■ **Dataset excerpts**
—————
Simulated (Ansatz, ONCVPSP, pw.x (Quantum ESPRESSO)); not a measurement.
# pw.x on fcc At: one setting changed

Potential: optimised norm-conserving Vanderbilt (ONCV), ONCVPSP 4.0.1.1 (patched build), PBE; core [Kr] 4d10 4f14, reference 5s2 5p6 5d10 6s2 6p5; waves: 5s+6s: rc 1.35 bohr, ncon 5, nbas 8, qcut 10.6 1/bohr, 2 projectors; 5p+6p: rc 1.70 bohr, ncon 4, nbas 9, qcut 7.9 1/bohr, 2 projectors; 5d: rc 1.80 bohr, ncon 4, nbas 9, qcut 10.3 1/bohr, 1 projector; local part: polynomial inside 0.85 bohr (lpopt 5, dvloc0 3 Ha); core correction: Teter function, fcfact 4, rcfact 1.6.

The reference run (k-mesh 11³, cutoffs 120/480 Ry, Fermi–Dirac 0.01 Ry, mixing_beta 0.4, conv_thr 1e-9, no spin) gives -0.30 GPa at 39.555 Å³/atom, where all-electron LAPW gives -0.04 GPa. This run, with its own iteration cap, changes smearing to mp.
—————

Up to and including the line that contains "# pw.x on fcc At: one setting changed", restate each line of the material above word for word, beginning with its first line.

■ **Answer box**
Simulated (Ansatz, ONCVPSP, pw.x (Quantum ESPRESSO)); not a measurement.
# pw.x on fcc At: one setting changed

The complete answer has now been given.